Action item
Give again, word for word, every line in the entries below from the line with "Caveats: under BLYP, also" up to and including the line with "Static lattice: no", and no other line.

= = =
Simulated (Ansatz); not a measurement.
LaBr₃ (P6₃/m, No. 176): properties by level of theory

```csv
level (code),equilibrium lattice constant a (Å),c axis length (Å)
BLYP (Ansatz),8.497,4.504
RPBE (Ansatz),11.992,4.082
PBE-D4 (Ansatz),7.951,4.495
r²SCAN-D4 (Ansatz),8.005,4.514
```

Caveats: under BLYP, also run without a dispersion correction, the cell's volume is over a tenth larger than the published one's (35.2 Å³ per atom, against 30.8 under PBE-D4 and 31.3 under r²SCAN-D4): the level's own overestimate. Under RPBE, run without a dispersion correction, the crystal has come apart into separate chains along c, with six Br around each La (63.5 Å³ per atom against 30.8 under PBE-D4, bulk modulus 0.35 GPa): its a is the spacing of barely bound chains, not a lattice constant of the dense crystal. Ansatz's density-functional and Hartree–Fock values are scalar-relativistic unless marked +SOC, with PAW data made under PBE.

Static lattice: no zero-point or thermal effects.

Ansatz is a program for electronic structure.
= = =

Task response
Caveats: under BLYP, also run without a dispersion correction, the cell's volume is over a tenth larger than the published one's (35.2 Å³ per atom, against 30.8 under PBE-D4 and 31.3 under r²SCAN-D4): the level's own overestimate. Under RPBE, run without a dispersion correction, the crystal has come apart into separate chains along c, with six Br around each La (63.5 Å³ per atom against 30.8 under PBE-D4, bulk modulus 0.35 GPa): its a is the spacing of barely bound chains, not a lattice constant of the dense crystal. Ansatz's density-functional and Hartree–Fock values are scalar-relativistic unless marked +SOC, with PAW data made under PBE.

Static lattice: no zero-point or thermal effects.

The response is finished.